**Requirement**
Copy out the data line by line exactly, from its start to the line bearing "### 1 The molecule", inclusive.

**Input data**
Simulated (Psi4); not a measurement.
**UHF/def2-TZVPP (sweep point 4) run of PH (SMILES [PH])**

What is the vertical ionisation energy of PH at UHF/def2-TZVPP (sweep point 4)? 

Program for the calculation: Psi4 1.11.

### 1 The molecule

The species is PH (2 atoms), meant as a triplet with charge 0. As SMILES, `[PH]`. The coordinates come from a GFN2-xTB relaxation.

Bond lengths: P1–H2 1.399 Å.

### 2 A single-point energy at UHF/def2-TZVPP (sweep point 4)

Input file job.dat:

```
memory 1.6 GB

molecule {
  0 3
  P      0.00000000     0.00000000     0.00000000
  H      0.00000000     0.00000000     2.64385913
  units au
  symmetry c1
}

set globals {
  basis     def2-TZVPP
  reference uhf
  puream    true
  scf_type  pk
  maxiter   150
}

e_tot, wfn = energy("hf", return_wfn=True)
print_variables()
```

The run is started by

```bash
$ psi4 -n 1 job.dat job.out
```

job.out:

**Answer area**
Simulated (Psi4); not a measurement.
**UHF/def2-TZVPP (sweep point 4) run of PH (SMILES [PH])**

What is the vertical ionisation energy of PH at UHF/def2-TZVPP (sweep point 4)? 

Program for the calculation: Psi4 1.11.

### 1 The molecule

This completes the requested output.